> TASK ITEM
From the opening line of the records through the line bearing "Electrons near each", set down every line exactly.

- Opening Delimiter -
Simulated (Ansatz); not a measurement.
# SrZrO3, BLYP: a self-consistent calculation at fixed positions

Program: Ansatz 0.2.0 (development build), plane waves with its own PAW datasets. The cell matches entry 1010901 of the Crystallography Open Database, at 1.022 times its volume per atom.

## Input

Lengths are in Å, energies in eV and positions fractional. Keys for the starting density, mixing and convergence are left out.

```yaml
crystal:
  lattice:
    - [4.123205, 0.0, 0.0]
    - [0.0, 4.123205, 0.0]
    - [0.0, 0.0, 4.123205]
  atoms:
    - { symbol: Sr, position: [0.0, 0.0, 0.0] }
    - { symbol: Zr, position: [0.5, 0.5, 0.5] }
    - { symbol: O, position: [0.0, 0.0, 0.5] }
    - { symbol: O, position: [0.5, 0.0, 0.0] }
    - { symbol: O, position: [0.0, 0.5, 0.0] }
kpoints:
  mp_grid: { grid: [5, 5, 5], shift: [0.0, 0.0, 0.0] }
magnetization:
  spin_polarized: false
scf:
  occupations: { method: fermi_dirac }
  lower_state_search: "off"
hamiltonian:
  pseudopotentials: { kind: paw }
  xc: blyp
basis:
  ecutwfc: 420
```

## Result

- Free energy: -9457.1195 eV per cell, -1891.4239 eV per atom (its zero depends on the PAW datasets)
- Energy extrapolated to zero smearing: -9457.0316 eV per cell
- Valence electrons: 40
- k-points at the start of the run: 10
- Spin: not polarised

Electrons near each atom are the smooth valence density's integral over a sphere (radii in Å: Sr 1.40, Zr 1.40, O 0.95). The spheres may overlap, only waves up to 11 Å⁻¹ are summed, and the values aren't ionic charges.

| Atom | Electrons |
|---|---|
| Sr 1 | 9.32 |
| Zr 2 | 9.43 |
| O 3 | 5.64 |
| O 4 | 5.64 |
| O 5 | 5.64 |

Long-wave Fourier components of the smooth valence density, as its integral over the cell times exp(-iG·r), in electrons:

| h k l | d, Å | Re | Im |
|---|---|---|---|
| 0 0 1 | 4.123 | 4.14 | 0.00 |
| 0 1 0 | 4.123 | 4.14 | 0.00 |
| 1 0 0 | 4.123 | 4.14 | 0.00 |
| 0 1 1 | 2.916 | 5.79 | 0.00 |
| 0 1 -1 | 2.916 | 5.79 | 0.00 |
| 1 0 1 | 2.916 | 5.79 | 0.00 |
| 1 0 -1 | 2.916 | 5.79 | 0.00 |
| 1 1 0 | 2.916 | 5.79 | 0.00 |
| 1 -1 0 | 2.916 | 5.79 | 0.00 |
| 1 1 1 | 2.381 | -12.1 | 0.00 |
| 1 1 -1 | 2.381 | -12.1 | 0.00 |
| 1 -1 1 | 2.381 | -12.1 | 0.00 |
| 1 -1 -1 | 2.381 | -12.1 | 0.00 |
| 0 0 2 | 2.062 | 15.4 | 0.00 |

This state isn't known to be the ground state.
- Closing Delimiter -

> TASK RESULT
Simulated (Ansatz); not a measurement.
# SrZrO3, BLYP: a self-consistent calculation at fixed positions

Program: Ansatz 0.2.0 (development build), plane waves with its own PAW datasets. The cell matches entry 1010901 of the Crystallography Open Database, at 1.022 times its volume per atom.

## Input

Lengths are in Å, energies in eV and positions fractional. Keys for the starting density, mixing and convergence are left out.

```yaml
crystal:
  lattice:
    - [4.123205, 0.0, 0.0]
    - [0.0, 4.123205, 0.0]
    - [0.0, 0.0, 4.123205]
  atoms:
    - { symbol: Sr, position: [0.0, 0.0, 0.0] }
    - { symbol: Zr, position: [0.5, 0.5, 0.5] }
    - { symbol: O, position: [0.0, 0.0, 0.5] }
    - { symbol: O, position: [0.5, 0.0, 0.0] }
    - { symbol: O, position: [0.0, 0.5, 0.0] }
kpoints:
  mp_grid: { grid: [5, 5, 5], shift: [0.0, 0.0, 0.0] }
magnetization:
  spin_polarized: false
scf:
  occupations: { method: fermi_dirac }
  lower_state_search: "off"
hamiltonian:
  pseudopotentials: { kind: paw }
  xc: blyp
basis:
  ecutwfc: 420
```

## Result

- Free energy: -9457.1195 eV per cell, -1891.4239 eV per atom (its zero depends on the PAW datasets)
- Energy extrapolated to zero smearing: -9457.0316 eV per cell
- Valence electrons: 40
- k-points at the start of the run: 10
- Spin: not polarised

Electrons near each atom are the smooth valence density's integral over a sphere (radii in Å: Sr 1.40, Zr 1.40, O 0.95). The spheres may overlap, only waves up to 11 Å⁻¹ are summed, and the values aren't ionic charges.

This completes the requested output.